### Data extract
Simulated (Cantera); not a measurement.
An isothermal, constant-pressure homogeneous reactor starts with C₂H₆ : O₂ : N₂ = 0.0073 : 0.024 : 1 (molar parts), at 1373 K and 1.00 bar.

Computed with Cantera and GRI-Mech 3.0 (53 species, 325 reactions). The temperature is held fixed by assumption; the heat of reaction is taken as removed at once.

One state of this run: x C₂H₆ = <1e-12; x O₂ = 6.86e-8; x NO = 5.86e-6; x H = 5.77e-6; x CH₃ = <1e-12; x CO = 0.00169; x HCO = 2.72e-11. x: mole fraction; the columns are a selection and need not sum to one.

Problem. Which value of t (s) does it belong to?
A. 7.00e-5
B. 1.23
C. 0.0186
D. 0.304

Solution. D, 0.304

### Brief
Reproduce exactly the lines that run from the start of the records to the line with "Computed with Cantera", both included.

### Written solution
Simulated (Cantera); not a measurement.
An isothermal, constant-pressure homogeneous reactor starts with C₂H₆ : O₂ : N₂ = 0.0073 : 0.024 : 1 (molar parts), at 1373 K and 1.00 bar.

Computed with Cantera and GRI-Mech 3.0 (53 species, 325 reactions). The temperature is held fixed by assumption; the heat of reaction is taken as removed at once.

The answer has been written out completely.